-- ASSIGNED TASK --
Please reproduce the entries below exactly, starting at the first line and ending with the line that holds "Geometry, r2SCAN (continued)**".

-- DATASET --
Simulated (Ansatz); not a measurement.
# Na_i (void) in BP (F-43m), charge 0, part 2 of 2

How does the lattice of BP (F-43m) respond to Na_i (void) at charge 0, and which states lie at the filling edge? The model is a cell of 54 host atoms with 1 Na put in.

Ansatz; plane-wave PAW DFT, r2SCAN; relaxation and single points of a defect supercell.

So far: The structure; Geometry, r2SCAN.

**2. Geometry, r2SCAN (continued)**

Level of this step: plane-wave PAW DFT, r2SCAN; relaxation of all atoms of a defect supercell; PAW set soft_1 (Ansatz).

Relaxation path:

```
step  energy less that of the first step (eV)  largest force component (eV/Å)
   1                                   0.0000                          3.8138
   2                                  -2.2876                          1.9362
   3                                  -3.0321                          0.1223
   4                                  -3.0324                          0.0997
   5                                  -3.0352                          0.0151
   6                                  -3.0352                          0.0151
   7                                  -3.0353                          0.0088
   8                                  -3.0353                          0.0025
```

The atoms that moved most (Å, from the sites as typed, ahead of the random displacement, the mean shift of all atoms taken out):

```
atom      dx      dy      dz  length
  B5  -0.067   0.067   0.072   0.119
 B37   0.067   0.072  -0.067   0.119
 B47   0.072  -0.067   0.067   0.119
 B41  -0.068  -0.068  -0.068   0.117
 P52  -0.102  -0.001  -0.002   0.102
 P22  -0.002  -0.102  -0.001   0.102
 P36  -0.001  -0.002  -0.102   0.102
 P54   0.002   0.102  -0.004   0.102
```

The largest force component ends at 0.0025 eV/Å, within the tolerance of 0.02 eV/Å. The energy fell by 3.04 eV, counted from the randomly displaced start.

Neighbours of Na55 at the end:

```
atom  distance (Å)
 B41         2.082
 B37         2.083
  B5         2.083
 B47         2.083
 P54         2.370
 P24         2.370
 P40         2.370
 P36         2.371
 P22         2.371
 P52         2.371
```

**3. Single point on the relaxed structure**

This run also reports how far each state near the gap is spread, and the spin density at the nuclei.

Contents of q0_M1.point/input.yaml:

-- RESULT --
Simulated (Ansatz); not a measurement.
# Na_i (void) in BP (F-43m), charge 0, part 2 of 2

How does the lattice of BP (F-43m) respond to Na_i (void) at charge 0, and which states lie at the filling edge? The model is a cell of 54 host atoms with 1 Na put in.

Ansatz; plane-wave PAW DFT, r2SCAN; relaxation and single points of a defect supercell.

So far: The structure; Geometry, r2SCAN.

**2. Geometry, r2SCAN (continued)**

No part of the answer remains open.